(Entries shown):
···

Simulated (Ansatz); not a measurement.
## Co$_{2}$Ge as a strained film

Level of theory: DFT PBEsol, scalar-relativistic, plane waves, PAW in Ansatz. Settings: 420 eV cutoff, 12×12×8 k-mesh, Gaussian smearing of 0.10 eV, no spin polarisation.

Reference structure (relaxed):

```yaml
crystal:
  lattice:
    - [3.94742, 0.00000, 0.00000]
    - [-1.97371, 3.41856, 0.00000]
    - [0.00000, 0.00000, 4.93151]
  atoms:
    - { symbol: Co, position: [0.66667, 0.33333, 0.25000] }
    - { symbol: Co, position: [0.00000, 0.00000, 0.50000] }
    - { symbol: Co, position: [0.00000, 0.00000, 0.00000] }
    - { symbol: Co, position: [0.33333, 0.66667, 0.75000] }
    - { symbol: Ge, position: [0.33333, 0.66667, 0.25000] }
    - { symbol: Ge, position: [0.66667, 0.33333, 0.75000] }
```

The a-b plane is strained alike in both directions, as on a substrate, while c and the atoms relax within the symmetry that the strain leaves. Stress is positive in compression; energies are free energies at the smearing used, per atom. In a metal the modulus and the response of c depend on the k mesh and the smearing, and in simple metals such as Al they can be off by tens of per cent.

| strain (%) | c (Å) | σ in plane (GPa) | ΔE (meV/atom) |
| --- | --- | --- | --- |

···

(Work task):
Using the listing above, reproduce each line without omission.

(Answer box):
Simulated (Ansatz); not a measurement.
## Co$_{2}$Ge as a strained film

Level of theory: DFT PBEsol, scalar-relativistic, plane waves, PAW in Ansatz. Settings: 420 eV cutoff, 12×12×8 k-mesh, Gaussian smearing of 0.10 eV, no spin polarisation.

Reference structure (relaxed):

```yaml
crystal:
  lattice:
    - [3.94742, 0.00000, 0.00000]
    - [-1.97371, 3.41856, 0.00000]
    - [0.00000, 0.00000, 4.93151]
  atoms:
    - { symbol: Co, position: [0.66667, 0.33333, 0.25000] }
    - { symbol: Co, position: [0.00000, 0.00000, 0.50000] }
    - { symbol: Co, position: [0.00000, 0.00000, 0.00000] }
    - { symbol: Co, position: [0.33333, 0.66667, 0.75000] }
    - { symbol: Ge, position: [0.33333, 0.66667, 0.25000] }
    - { symbol: Ge, position: [0.66667, 0.33333, 0.75000] }
```

The a-b plane is strained alike in both directions, as on a substrate, while c and the atoms relax within the symmetry that the strain leaves. Stress is positive in compression; energies are free energies at the smearing used, per atom. In a metal the modulus and the response of c depend on the k mesh and the smearing, and in simple metals such as Al they can be off by tens of per cent.

| strain (%) | c (Å) | σ in plane (GPa) | ΔE (meV/atom) |
| --- | --- | --- | --- |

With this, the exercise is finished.